=== WORK REQUEST ===
Word for word, reproduce the data that follows.

--- --- ---

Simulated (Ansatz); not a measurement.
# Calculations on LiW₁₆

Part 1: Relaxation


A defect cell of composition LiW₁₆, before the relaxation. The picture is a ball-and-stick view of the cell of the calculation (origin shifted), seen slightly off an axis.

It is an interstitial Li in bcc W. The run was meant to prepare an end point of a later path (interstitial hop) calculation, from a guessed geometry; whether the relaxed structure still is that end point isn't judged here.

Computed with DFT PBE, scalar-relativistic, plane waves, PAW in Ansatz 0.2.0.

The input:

--- --- ---

=== YOUR SOLUTION ===
Simulated (Ansatz); not a measurement.
# Calculations on LiW₁₆

Part 1: Relaxation


A defect cell of composition LiW₁₆, before the relaxation. The picture is a ball-and-stick view of the cell of the calculation (origin shifted), seen slightly off an axis.

It is an interstitial Li in bcc W. The run was meant to prepare an end point of a later path (interstitial hop) calculation, from a guessed geometry; whether the relaxed structure still is that end point isn't judged here.

Computed with DFT PBE, scalar-relativistic, plane waves, PAW in Ansatz 0.2.0.

The input:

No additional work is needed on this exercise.